### Action item
Output every entry below exactly as it is written.

+++++

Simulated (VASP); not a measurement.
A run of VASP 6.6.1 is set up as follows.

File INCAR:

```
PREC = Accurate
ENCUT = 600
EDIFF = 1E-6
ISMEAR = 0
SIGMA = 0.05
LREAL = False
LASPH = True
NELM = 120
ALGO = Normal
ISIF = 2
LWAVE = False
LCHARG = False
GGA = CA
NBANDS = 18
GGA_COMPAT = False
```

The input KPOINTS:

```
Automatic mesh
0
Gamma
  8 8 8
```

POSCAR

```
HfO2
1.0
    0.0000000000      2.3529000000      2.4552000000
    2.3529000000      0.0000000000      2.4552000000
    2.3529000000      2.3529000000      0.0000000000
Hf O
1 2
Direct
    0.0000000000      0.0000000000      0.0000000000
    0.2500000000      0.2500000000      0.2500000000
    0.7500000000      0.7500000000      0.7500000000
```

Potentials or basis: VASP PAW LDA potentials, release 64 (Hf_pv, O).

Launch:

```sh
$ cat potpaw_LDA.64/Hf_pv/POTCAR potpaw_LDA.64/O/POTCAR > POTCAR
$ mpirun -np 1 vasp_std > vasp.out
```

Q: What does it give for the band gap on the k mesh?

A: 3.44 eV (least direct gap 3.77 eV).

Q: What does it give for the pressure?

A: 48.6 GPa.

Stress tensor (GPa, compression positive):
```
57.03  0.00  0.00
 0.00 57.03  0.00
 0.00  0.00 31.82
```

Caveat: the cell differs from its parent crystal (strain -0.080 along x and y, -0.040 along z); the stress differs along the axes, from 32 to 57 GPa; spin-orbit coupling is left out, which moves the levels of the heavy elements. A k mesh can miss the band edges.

+++++

### Answer section
Simulated (VASP); not a measurement.
A run of VASP 6.6.1 is set up as follows.

File INCAR:

```
PREC = Accurate
ENCUT = 600
EDIFF = 1E-6
ISMEAR = 0
SIGMA = 0.05
LREAL = False
LASPH = True
NELM = 120
ALGO = Normal
ISIF = 2
LWAVE = False
LCHARG = False
GGA = CA
NBANDS = 18
GGA_COMPAT = False
```

The input KPOINTS:

```
Automatic mesh
0
Gamma
  8 8 8
```

POSCAR

```
HfO2
1.0
    0.0000000000      2.3529000000      2.4552000000
    2.3529000000      0.0000000000      2.4552000000
    2.3529000000      2.3529000000      0.0000000000
Hf O
1 2
Direct
    0.0000000000      0.0000000000      0.0000000000
    0.2500000000      0.2500000000      0.2500000000
    0.7500000000      0.7500000000      0.7500000000
```

Potentials or basis: VASP PAW LDA potentials, release 64 (Hf_pv, O).

Launch:

```sh
$ cat potpaw_LDA.64/Hf_pv/POTCAR potpaw_LDA.64/O/POTCAR > POTCAR
$ mpirun -np 1 vasp_std > vasp.out
```

Q: What does it give for the band gap on the k mesh?

A: 3.44 eV (least direct gap 3.77 eV).

Q: What does it give for the pressure?

A: 48.6 GPa.

Stress tensor (GPa, compression positive):
```
57.03  0.00  0.00
 0.00 57.03  0.00
 0.00  0.00 31.82
```

Caveat: the cell differs from its parent crystal (strain -0.080 along x and y, -0.040 along z); the stress differs along the axes, from 32 to 57 GPa; spin-orbit coupling is left out, which moves the levels of the heavy elements. A k mesh can miss the band edges.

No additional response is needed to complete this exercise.